## AVAILABLE DATA
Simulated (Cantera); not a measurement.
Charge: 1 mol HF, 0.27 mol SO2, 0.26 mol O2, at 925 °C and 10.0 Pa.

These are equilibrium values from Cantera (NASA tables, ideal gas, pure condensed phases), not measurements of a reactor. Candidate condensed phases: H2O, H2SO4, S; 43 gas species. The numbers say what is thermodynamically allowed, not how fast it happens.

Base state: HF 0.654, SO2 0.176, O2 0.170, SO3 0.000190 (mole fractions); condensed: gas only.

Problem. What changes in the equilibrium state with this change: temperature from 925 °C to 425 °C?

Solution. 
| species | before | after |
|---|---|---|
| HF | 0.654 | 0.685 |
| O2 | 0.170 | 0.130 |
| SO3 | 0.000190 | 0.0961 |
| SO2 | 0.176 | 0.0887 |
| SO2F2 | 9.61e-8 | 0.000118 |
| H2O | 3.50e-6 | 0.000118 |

## REQUIREMENT
Retype only the lines running from the top of the listing to the line that holds "9.61e-8 | 0.000118 |", both ends included.

## EXERCISE ANSWER
Simulated (Cantera); not a measurement.
Charge: 1 mol HF, 0.27 mol SO2, 0.26 mol O2, at 925 °C and 10.0 Pa.

These are equilibrium values from Cantera (NASA tables, ideal gas, pure condensed phases), not measurements of a reactor. Candidate condensed phases: H2O, H2SO4, S; 43 gas species. The numbers say what is thermodynamically allowed, not how fast it happens.

Base state: HF 0.654, SO2 0.176, O2 0.170, SO3 0.000190 (mole fractions); condensed: gas only.

Problem. What changes in the equilibrium state with this change: temperature from 925 °C to 425 °C?

Solution. 
| species | before | after |
|---|---|---|
| HF | 0.654 | 0.685 |
| O2 | 0.170 | 0.130 |
| SO3 | 0.000190 | 0.0961 |
| SO2 | 0.176 | 0.0887 |
| SO2F2 | 9.61e-8 | 0.000118 |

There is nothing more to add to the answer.